==*==

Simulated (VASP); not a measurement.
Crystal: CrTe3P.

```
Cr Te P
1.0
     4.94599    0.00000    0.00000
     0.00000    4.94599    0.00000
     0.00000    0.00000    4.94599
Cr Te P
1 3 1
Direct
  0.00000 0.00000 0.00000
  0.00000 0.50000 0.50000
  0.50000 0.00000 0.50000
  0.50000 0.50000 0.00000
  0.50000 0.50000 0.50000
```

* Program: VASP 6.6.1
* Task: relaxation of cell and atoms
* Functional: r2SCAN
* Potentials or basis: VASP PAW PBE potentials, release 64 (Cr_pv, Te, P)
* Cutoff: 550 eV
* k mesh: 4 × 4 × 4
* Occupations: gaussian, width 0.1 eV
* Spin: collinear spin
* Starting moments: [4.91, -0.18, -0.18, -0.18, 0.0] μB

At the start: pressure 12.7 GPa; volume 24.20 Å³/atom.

==*==

### ACTIVITY
Copy the lines above, please. Keep them exact.

### SOLUTION
Simulated (VASP); not a measurement.
Crystal: CrTe3P.

```
Cr Te P
1.0
     4.94599    0.00000    0.00000
     0.00000    4.94599    0.00000
     0.00000    0.00000    4.94599
Cr Te P
1 3 1
Direct
  0.00000 0.00000 0.00000
  0.00000 0.50000 0.50000
  0.50000 0.00000 0.50000
  0.50000 0.50000 0.00000
  0.50000 0.50000 0.50000
```

* Program: VASP 6.6.1
* Task: relaxation of cell and atoms
* Functional: r2SCAN
* Potentials or basis: VASP PAW PBE potentials, release 64 (Cr_pv, Te, P)
* Cutoff: 550 eV
* k mesh: 4 × 4 × 4
* Occupations: gaussian, width 0.1 eV
* Spin: collinear spin
* Starting moments: [4.91, -0.18, -0.18, -0.18, 0.0] μB

At the start: pressure 12.7 GPa; volume 24.20 Å³/atom.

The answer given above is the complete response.